### TASK ITEM
Your answer must be an exact copy of the listing below.

═══ DATASET EXTRACT ═══

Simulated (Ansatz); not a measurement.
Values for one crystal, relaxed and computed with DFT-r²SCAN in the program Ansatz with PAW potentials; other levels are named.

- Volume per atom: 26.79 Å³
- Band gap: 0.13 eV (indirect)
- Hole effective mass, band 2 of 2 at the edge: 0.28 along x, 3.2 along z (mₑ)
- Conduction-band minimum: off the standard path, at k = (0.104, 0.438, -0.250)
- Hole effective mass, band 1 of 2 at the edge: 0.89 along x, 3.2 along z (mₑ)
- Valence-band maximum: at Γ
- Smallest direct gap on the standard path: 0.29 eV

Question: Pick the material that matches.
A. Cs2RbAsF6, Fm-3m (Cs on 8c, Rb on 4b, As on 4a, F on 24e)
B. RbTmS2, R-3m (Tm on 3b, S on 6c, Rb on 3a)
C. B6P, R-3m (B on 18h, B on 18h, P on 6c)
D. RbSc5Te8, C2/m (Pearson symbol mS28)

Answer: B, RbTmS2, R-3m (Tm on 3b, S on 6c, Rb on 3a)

═══

### RESPONSE AREA
Simulated (Ansatz); not a measurement.
Values for one crystal, relaxed and computed with DFT-r²SCAN in the program Ansatz with PAW potentials; other levels are named.

- Volume per atom: 26.79 Å³
- Band gap: 0.13 eV (indirect)
- Hole effective mass, band 2 of 2 at the edge: 0.28 along x, 3.2 along z (mₑ)
- Conduction-band minimum: off the standard path, at k = (0.104, 0.438, -0.250)
- Hole effective mass, band 1 of 2 at the edge: 0.89 along x, 3.2 along z (mₑ)
- Valence-band maximum: at Γ
- Smallest direct gap on the standard path: 0.29 eV

Question: Pick the material that matches.
A. Cs2RbAsF6, Fm-3m (Cs on 8c, Rb on 4b, As on 4a, F on 24e)
B. RbTmS2, R-3m (Tm on 3b, S on 6c, Rb on 3a)
C. B6P, R-3m (B on 18h, B on 18h, P on 6c)
D. RbSc5Te8, C2/m (Pearson symbol mS28)

Answer: B, RbTmS2, R-3m (Tm on 3b, S on 6c, Rb on 3a)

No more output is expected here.